------------------------------------------------------------
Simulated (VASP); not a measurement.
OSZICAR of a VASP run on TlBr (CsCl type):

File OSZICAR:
------------------------------------------------------------

**Requirement**
Recreate the full listing above precisely.

**Answer area**
Simulated (VASP); not a measurement.
OSZICAR of a VASP run on TlBr (CsCl type):

File OSZICAR:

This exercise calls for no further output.